---------- Data for review ----------

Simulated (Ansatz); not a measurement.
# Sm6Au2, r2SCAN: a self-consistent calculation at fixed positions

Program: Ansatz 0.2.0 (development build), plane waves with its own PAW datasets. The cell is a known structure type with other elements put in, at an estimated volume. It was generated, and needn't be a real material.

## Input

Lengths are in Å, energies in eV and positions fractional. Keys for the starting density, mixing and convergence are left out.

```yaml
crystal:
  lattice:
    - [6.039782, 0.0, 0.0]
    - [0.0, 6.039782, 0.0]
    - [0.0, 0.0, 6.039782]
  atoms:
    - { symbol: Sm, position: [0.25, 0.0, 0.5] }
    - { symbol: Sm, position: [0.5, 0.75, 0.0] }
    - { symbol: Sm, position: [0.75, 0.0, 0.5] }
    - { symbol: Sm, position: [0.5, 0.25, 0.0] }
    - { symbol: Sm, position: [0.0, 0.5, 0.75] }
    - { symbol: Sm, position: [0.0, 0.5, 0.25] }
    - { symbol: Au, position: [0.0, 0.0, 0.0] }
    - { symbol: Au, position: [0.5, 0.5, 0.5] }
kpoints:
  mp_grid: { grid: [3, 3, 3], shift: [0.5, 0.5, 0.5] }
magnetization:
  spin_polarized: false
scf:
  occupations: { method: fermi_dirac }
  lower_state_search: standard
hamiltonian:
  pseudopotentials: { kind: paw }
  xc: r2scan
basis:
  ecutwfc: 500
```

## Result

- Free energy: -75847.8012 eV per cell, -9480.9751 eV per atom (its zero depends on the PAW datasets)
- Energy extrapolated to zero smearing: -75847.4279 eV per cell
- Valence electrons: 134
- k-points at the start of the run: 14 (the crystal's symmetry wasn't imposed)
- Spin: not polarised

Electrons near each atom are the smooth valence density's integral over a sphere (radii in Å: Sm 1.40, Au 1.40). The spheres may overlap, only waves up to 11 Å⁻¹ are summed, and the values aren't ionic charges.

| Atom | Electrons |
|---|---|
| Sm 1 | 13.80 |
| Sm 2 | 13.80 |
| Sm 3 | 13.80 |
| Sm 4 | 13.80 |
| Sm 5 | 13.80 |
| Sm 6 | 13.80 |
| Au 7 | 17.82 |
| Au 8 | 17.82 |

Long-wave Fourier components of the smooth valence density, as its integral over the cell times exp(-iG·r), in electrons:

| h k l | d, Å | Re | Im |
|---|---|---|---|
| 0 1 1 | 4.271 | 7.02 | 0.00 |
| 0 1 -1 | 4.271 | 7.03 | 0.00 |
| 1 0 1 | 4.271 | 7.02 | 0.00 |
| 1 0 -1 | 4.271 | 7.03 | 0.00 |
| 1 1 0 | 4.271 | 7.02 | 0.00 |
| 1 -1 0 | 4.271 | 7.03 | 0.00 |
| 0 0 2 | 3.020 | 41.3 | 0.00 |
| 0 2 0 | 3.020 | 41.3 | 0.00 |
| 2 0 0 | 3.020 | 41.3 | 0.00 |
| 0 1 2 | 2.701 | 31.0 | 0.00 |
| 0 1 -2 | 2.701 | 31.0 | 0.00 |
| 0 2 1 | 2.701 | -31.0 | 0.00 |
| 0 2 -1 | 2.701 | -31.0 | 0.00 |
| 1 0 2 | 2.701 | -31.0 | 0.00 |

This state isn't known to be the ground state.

----------

Activity
Copy out each line of the data above, exactly, if it lies between the line holding "1 | 13.80 |" and the line holding "2 | 3.020 | 41.3 | 0.00 |", inclusive; copy no other line.

Response
| Sm 1 | 13.80 |
| Sm 2 | 13.80 |
| Sm 3 | 13.80 |
| Sm 4 | 13.80 |
| Sm 5 | 13.80 |
| Sm 6 | 13.80 |
| Au 7 | 17.82 |
| Au 8 | 17.82 |

Long-wave Fourier components of the smooth valence density, as its integral over the cell times exp(-iG·r), in electrons:

| h k l | d, Å | Re | Im |
|---|---|---|---|
| 0 1 1 | 4.271 | 7.02 | 0.00 |
| 0 1 -1 | 4.271 | 7.03 | 0.00 |
| 1 0 1 | 4.271 | 7.02 | 0.00 |
| 1 0 -1 | 4.271 | 7.03 | 0.00 |
| 1 1 0 | 4.271 | 7.02 | 0.00 |
| 1 -1 0 | 4.271 | 7.03 | 0.00 |
| 0 0 2 | 3.020 | 41.3 | 0.00 |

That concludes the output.